* Data *
-------------------------

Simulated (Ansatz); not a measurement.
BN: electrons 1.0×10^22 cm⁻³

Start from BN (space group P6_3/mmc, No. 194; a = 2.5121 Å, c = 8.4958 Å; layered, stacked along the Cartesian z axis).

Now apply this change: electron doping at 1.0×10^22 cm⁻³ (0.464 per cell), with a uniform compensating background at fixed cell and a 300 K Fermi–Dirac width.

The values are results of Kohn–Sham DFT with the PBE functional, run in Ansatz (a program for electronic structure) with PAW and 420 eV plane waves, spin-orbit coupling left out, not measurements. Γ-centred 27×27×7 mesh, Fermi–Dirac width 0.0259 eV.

-------------------------

* Requirement *
Copy every line of the material, please, keeping it exactly the same.

* Task output *
Simulated (Ansatz); not a measurement.
BN: electrons 1.0×10^22 cm⁻³

Start from BN (space group P6_3/mmc, No. 194; a = 2.5121 Å, c = 8.4958 Å; layered, stacked along the Cartesian z axis).

Now apply this change: electron doping at 1.0×10^22 cm⁻³ (0.464 per cell), with a uniform compensating background at fixed cell and a 300 K Fermi–Dirac width.

The values are results of Kohn–Sham DFT with the PBE functional, run in Ansatz (a program for electronic structure) with PAW and 420 eV plane waves, spin-orbit coupling left out, not measurements. Γ-centred 27×27×7 mesh, Fermi–Dirac width 0.0259 eV.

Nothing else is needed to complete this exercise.